━━━ Supplied data
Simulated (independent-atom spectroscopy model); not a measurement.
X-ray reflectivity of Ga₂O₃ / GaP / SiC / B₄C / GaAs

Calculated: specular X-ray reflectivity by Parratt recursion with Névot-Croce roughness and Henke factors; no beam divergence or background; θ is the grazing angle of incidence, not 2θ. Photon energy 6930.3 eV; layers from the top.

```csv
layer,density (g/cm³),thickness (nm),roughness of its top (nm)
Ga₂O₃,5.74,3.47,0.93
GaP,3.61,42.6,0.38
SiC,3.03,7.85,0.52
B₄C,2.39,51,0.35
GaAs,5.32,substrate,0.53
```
━━━━━━

§ **Work order**
The reply should restate the records above in full, character for character.

§ **Reply**
Simulated (independent-atom spectroscopy model); not a measurement.
X-ray reflectivity of Ga₂O₃ / GaP / SiC / B₄C / GaAs

Calculated: specular X-ray reflectivity by Parratt recursion with Névot-Croce roughness and Henke factors; no beam divergence or background; θ is the grazing angle of incidence, not 2θ. Photon energy 6930.3 eV; layers from the top.

```csv
layer,density (g/cm³),thickness (nm),roughness of its top (nm)
Ga₂O₃,5.74,3.47,0.93
GaP,3.61,42.6,0.38
SiC,3.03,7.85,0.52
B₄C,2.39,51,0.35
GaAs,5.32,substrate,0.53
```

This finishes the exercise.